• [Requirement]: Using the material below, print the line that contains "### Step 1. The starting structure", the line that contains "The structure is", and every line in between, exactly and nothing else.

*** Data section Section Begins ***
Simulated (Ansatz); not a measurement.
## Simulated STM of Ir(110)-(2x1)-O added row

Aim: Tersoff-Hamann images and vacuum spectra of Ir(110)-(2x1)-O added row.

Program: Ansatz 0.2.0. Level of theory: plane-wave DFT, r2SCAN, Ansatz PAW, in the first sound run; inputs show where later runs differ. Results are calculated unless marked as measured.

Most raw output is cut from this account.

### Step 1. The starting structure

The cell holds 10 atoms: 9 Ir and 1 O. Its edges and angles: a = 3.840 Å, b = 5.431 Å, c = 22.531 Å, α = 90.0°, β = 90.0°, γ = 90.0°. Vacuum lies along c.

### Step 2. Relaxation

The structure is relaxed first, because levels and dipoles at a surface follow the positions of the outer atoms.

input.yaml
*** Data section Section Ends ***

• [Answer box]:
### Step 1. The starting structure

The cell holds 10 atoms: 9 Ir and 1 O. Its edges and angles: a = 3.840 Å, b = 5.431 Å, c = 22.531 Å, α = 90.0°, β = 90.0°, γ = 90.0°. Vacuum lies along c.

### Step 2. Relaxation

The structure is relaxed first, because levels and dipoles at a surface follow the positions of the outer atoms.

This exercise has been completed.